◆ **Data excerpts**

****************************************

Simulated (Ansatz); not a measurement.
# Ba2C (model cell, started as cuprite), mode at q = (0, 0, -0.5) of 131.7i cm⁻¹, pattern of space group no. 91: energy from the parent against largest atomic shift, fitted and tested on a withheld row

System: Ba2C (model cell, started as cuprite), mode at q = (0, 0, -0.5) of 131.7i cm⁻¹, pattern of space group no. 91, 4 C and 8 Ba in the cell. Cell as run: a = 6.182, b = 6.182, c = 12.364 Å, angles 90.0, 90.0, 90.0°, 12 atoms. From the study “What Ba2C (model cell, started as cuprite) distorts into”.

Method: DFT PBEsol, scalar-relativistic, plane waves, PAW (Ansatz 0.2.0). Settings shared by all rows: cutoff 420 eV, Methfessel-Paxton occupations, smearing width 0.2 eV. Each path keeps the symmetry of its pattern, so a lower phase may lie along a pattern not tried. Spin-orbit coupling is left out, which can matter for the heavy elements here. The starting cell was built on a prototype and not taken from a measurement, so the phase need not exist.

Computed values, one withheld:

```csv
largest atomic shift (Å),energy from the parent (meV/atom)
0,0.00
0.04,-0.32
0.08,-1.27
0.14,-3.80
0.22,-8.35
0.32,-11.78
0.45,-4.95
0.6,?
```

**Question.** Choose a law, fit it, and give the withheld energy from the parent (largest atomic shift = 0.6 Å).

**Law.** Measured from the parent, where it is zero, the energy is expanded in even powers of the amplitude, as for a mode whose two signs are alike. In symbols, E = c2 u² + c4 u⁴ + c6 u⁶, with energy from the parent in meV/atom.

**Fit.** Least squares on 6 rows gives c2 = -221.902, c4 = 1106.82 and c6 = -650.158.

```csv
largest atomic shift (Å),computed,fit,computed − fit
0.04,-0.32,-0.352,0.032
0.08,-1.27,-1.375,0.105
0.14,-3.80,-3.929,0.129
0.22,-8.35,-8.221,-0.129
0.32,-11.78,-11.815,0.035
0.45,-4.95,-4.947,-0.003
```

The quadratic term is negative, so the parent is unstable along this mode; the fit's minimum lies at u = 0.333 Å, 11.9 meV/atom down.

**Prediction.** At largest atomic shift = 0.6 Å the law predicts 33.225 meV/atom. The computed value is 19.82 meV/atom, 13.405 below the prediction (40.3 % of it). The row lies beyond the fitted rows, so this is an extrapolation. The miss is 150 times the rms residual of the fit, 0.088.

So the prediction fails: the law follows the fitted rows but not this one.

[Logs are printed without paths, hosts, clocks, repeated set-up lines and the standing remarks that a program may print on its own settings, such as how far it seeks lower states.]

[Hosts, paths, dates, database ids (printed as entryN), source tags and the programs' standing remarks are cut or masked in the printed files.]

****************************************

◆ **Work request**
Retype the portion of the data above that starts on the line with "c6 = -650.158." and finishes on the line with "[Logs are printed", including both of those lines.

◆ **Exercise response**
**Fit.** Least squares on 6 rows gives c2 = -221.902, c4 = 1106.82 and c6 = -650.158.

```csv
largest atomic shift (Å),computed,fit,computed − fit
0.04,-0.32,-0.352,0.032
0.08,-1.27,-1.375,0.105
0.14,-3.80,-3.929,0.129
0.22,-8.35,-8.221,-0.129
0.32,-11.78,-11.815,0.035
0.45,-4.95,-4.947,-0.003
```

The quadratic term is negative, so the parent is unstable along this mode; the fit's minimum lies at u = 0.333 Å, 11.9 meV/atom down.

**Prediction.** At largest atomic shift = 0.6 Å the law predicts 33.225 meV/atom. The computed value is 19.82 meV/atom, 13.405 below the prediction (40.3 % of it). The row lies beyond the fitted rows, so this is an extrapolation. The miss is 150 times the rms residual of the fit, 0.088.

So the prediction fails: the law follows the fitted rows but not this one.

[Logs are printed without paths, hosts, clocks, repeated set-up lines and the standing remarks that a program may print on its own settings, such as how far it seeks lower states.]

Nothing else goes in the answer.